** DATA SECTION **
>>>
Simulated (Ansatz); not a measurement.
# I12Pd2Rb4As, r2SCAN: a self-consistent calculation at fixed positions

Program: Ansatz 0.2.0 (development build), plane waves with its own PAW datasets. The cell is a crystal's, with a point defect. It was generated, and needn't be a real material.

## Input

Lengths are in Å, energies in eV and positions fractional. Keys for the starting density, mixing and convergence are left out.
<<<

** TASK ITEM **
Restate the entire listing verbatim.

** EXERCISE ANSWER **
Simulated (Ansatz); not a measurement.
# I12Pd2Rb4As, r2SCAN: a self-consistent calculation at fixed positions

Program: Ansatz 0.2.0 (development build), plane waves with its own PAW datasets. The cell is a crystal's, with a point defect. It was generated, and needn't be a real material.

## Input

Lengths are in Å, energies in eV and positions fractional. Keys for the starting density, mixing and convergence are left out.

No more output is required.